= = =

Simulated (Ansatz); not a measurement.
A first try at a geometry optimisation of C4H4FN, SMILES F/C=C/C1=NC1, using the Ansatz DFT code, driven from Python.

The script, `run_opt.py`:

= = =

§ **Activity**: In full and without alteration, write out the data above.

§ **Task response**:
Simulated (Ansatz); not a measurement.
A first try at a geometry optimisation of C4H4FN, SMILES F/C=C/C1=NC1, using the Ansatz DFT code, driven from Python.

The script, `run_opt.py`:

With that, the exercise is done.